Exercise:
Lines after the one containing "occupation 7 (e) |" are to be omitted; print exactly each line from the start of the records up to and including it.

Record excerpts:
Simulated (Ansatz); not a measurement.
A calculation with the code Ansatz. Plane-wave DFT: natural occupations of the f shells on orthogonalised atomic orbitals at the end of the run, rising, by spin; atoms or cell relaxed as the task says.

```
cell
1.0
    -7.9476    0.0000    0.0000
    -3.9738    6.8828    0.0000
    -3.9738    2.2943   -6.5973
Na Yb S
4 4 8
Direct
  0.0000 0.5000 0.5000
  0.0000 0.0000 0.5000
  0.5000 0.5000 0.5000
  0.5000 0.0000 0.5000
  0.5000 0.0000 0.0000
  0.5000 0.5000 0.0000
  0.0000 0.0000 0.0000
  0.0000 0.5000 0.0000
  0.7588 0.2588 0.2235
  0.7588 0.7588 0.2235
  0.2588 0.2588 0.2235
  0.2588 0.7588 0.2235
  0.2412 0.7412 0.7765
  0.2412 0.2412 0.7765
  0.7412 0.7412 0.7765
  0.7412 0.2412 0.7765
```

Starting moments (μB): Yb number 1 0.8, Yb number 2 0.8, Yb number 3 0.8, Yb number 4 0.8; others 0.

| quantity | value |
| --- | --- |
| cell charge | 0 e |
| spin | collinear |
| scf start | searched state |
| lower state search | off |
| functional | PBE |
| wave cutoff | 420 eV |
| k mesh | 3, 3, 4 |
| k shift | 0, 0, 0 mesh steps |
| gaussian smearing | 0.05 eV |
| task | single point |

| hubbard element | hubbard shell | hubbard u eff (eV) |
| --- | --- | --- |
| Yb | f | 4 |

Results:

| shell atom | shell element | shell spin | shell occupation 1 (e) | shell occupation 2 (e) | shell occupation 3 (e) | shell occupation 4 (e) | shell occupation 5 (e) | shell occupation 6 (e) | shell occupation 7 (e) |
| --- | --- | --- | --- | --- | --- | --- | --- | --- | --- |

Exercise solution:
Simulated (Ansatz); not a measurement.
A calculation with the code Ansatz. Plane-wave DFT: natural occupations of the f shells on orthogonalised atomic orbitals at the end of the run, rising, by spin; atoms or cell relaxed as the task says.

```
cell
1.0
    -7.9476    0.0000    0.0000
    -3.9738    6.8828    0.0000
    -3.9738    2.2943   -6.5973
Na Yb S
4 4 8
Direct
  0.0000 0.5000 0.5000
  0.0000 0.0000 0.5000
  0.5000 0.5000 0.5000
  0.5000 0.0000 0.5000
  0.5000 0.0000 0.0000
  0.5000 0.5000 0.0000
  0.0000 0.0000 0.0000
  0.0000 0.5000 0.0000
  0.7588 0.2588 0.2235
  0.7588 0.7588 0.2235
  0.2588 0.2588 0.2235
  0.2588 0.7588 0.2235
  0.2412 0.7412 0.7765
  0.2412 0.2412 0.7765
  0.7412 0.7412 0.7765
  0.7412 0.2412 0.7765
```

Starting moments (μB): Yb number 1 0.8, Yb number 2 0.8, Yb number 3 0.8, Yb number 4 0.8; others 0.

| quantity | value |
| --- | --- |
| cell charge | 0 e |
| spin | collinear |
| scf start | searched state |
| lower state search | off |
| functional | PBE |
| wave cutoff | 420 eV |
| k mesh | 3, 3, 4 |
| k shift | 0, 0, 0 mesh steps |
| gaussian smearing | 0.05 eV |
| task | single point |

| hubbard element | hubbard shell | hubbard u eff (eV) |
| --- | --- | --- |
| Yb | f | 4 |

Results:

| shell atom | shell element | shell spin | shell occupation 1 (e) | shell occupation 2 (e) | shell occupation 3 (e) | shell occupation 4 (e) | shell occupation 5 (e) | shell occupation 6 (e) | shell occupation 7 (e) |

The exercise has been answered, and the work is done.